◆ Raw data
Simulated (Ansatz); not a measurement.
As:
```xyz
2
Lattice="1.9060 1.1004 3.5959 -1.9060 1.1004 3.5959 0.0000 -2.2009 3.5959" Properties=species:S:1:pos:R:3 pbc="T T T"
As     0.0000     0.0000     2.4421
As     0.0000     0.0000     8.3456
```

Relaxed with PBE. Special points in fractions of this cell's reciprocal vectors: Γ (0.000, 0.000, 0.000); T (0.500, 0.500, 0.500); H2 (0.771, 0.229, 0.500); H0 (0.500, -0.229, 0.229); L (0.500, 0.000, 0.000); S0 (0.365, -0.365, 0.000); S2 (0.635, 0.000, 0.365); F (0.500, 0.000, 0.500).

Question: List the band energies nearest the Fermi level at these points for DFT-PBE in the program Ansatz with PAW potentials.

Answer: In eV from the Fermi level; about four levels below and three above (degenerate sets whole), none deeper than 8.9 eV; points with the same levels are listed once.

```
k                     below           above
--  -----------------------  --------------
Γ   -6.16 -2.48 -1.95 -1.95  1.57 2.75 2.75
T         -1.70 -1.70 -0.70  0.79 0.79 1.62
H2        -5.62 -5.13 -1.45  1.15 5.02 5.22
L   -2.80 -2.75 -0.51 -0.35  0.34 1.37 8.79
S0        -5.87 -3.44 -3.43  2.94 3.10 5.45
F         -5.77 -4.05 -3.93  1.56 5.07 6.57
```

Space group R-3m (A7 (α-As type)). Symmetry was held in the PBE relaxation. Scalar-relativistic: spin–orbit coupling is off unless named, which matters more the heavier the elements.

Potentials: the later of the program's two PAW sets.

◆ Work request
Beginning with the first line above, could you copy every line exactly, up to and including the one with "Space group R-3m"?

◆ Exercise output
Simulated (Ansatz); not a measurement.
As:
```xyz
2
Lattice="1.9060 1.1004 3.5959 -1.9060 1.1004 3.5959 0.0000 -2.2009 3.5959" Properties=species:S:1:pos:R:3 pbc="T T T"
As     0.0000     0.0000     2.4421
As     0.0000     0.0000     8.3456
```

Relaxed with PBE. Special points in fractions of this cell's reciprocal vectors: Γ (0.000, 0.000, 0.000); T (0.500, 0.500, 0.500); H2 (0.771, 0.229, 0.500); H0 (0.500, -0.229, 0.229); L (0.500, 0.000, 0.000); S0 (0.365, -0.365, 0.000); S2 (0.635, 0.000, 0.365); F (0.500, 0.000, 0.500).

Question: List the band energies nearest the Fermi level at these points for DFT-PBE in the program Ansatz with PAW potentials.

Answer: In eV from the Fermi level; about four levels below and three above (degenerate sets whole), none deeper than 8.9 eV; points with the same levels are listed once.

```
k                     below           above
--  -----------------------  --------------
Γ   -6.16 -2.48 -1.95 -1.95  1.57 2.75 2.75
T         -1.70 -1.70 -0.70  0.79 0.79 1.62
H2        -5.62 -5.13 -1.45  1.15 5.02 5.22
L   -2.80 -2.75 -0.51 -0.35  0.34 1.37 8.79
S0        -5.87 -3.44 -3.43  2.94 3.10 5.45
F         -5.77 -4.05 -3.93  1.56 5.07 6.57
```

Space group R-3m (A7 (α-As type)). Symmetry was held in the PBE relaxation. Scalar-relativistic: spin–orbit coupling is off unless named, which matters more the heavier the elements.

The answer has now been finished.